Quote all of the data below exactly, please.

Records supplied:
== Segment start ==
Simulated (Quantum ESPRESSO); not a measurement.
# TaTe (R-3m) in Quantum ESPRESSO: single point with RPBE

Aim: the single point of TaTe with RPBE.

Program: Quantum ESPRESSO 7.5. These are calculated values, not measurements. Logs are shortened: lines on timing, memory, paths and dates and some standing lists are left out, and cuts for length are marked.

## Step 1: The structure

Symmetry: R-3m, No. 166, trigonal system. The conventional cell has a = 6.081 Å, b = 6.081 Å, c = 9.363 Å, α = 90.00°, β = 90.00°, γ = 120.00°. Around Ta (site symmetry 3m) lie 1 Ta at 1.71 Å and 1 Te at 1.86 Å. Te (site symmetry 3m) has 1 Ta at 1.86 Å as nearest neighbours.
== Segment end ==

Expected answer:
Simulated (Quantum ESPRESSO); not a measurement.
# TaTe (R-3m) in Quantum ESPRESSO: single point with RPBE

Aim: the single point of TaTe with RPBE.

Program: Quantum ESPRESSO 7.5. These are calculated values, not measurements. Logs are shortened: lines on timing, memory, paths and dates and some standing lists are left out, and cuts for length are marked.

## Step 1: The structure

Symmetry: R-3m, No. 166, trigonal system. The conventional cell has a = 6.081 Å, b = 6.081 Å, c = 9.363 Å, α = 90.00°, β = 90.00°, γ = 120.00°. Around Ta (site symmetry 3m) lie 1 Ta at 1.71 Å and 1 Te at 1.86 Å. Te (site symmetry 3m) has 1 Ta at 1.86 Å as nearest neighbours.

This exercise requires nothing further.